(Beginning of DATA PROVIDED)
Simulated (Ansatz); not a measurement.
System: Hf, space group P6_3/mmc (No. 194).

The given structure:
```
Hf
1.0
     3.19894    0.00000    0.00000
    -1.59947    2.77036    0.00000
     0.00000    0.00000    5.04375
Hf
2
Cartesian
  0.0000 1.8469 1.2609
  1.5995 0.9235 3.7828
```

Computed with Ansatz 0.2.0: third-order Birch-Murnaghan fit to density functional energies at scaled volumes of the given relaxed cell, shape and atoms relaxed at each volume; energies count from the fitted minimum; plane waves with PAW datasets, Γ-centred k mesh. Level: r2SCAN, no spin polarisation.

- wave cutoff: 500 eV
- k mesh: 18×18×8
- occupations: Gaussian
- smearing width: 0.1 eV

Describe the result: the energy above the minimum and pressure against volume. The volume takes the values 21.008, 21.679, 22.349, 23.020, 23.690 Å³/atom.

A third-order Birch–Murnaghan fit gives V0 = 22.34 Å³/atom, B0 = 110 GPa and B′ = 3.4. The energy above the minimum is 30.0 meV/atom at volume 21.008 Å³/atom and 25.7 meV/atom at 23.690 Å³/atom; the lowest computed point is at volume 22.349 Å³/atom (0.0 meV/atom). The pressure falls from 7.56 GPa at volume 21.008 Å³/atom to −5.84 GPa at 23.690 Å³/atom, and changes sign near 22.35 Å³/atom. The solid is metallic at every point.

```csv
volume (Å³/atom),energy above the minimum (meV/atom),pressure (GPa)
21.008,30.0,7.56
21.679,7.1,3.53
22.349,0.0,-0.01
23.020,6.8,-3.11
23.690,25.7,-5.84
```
(End of DATA PROVIDED)

Restate the data above exactly, keeping each word as it stands.

Simulated (Ansatz); not a measurement.
System: Hf, space group P6_3/mmc (No. 194).

The given structure:
```
Hf
1.0
     3.19894    0.00000    0.00000
    -1.59947    2.77036    0.00000
     0.00000    0.00000    5.04375
Hf
2
Cartesian
  0.0000 1.8469 1.2609
  1.5995 0.9235 3.7828
```

Computed with Ansatz 0.2.0: third-order Birch-Murnaghan fit to density functional energies at scaled volumes of the given relaxed cell, shape and atoms relaxed at each volume; energies count from the fitted minimum; plane waves with PAW datasets, Γ-centred k mesh. Level: r2SCAN, no spin polarisation.

- wave cutoff: 500 eV
- k mesh: 18×18×8
- occupations: Gaussian
- smearing width: 0.1 eV

Describe the result: the energy above the minimum and pressure against volume. The volume takes the values 21.008, 21.679, 22.349, 23.020, 23.690 Å³/atom.

A third-order Birch–Murnaghan fit gives V0 = 22.34 Å³/atom, B0 = 110 GPa and B′ = 3.4. The energy above the minimum is 30.0 meV/atom at volume 21.008 Å³/atom and 25.7 meV/atom at 23.690 Å³/atom; the lowest computed point is at volume 22.349 Å³/atom (0.0 meV/atom). The pressure falls from 7.56 GPa at volume 21.008 Å³/atom to −5.84 GPa at 23.690 Å³/atom, and changes sign near 22.35 Å³/atom. The solid is metallic at every point.

```csv
volume (Å³/atom),energy above the minimum (meV/atom),pressure (GPa)
21.008,30.0,7.56
21.679,7.1,3.53
22.349,0.0,-0.01
23.020,6.8,-3.11
23.690,25.7,-5.84
```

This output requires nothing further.